Start of Block
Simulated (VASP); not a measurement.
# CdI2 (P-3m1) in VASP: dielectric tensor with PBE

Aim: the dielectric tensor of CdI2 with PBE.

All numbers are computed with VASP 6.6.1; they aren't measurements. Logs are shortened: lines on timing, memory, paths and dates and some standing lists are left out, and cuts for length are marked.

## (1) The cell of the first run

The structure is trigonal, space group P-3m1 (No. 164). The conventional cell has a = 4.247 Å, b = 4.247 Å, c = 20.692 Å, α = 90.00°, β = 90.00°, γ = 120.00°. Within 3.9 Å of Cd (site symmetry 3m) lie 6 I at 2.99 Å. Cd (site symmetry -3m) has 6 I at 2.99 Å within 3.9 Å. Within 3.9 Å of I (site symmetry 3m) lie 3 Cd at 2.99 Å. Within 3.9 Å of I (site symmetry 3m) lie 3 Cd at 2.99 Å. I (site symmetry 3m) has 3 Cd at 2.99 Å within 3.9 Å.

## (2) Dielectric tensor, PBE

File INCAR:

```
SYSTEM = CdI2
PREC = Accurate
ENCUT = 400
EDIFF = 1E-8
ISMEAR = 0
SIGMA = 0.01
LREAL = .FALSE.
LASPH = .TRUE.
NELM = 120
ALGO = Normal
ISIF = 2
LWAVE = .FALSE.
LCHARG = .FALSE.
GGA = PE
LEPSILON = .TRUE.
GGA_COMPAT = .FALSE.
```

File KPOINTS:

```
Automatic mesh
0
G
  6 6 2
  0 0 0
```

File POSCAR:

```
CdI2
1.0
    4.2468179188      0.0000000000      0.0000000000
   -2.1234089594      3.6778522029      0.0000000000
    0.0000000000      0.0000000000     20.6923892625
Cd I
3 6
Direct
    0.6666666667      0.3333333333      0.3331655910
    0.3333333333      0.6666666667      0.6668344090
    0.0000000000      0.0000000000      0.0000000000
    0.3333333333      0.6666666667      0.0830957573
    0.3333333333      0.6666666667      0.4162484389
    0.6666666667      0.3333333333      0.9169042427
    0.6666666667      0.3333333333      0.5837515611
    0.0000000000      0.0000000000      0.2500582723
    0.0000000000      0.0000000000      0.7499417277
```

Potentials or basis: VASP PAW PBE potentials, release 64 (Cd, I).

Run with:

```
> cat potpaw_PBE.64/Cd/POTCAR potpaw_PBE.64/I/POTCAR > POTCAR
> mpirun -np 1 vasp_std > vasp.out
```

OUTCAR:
End of Block

Please reproduce exactly the lines from the first one of the records above through the line containing "The structure is", both included, and nothing else.

Simulated (VASP); not a measurement.
# CdI2 (P-3m1) in VASP: dielectric tensor with PBE

Aim: the dielectric tensor of CdI2 with PBE.

All numbers are computed with VASP 6.6.1; they aren't measurements. Logs are shortened: lines on timing, memory, paths and dates and some standing lists are left out, and cuts for length are marked.

## (1) The cell of the first run

The structure is trigonal, space group P-3m1 (No. 164). The conventional cell has a = 4.247 Å, b = 4.247 Å, c = 20.692 Å, α = 90.00°, β = 90.00°, γ = 120.00°. Within 3.9 Å of Cd (site symmetry 3m) lie 6 I at 2.99 Å. Cd (site symmetry -3m) has 6 I at 2.99 Å within 3.9 Å. Within 3.9 Å of I (site symmetry 3m) lie 3 Cd at 2.99 Å. Within 3.9 Å of I (site symmetry 3m) lie 3 Cd at 2.99 Å. I (site symmetry 3m) has 3 Cd at 2.99 Å within 3.9 Å.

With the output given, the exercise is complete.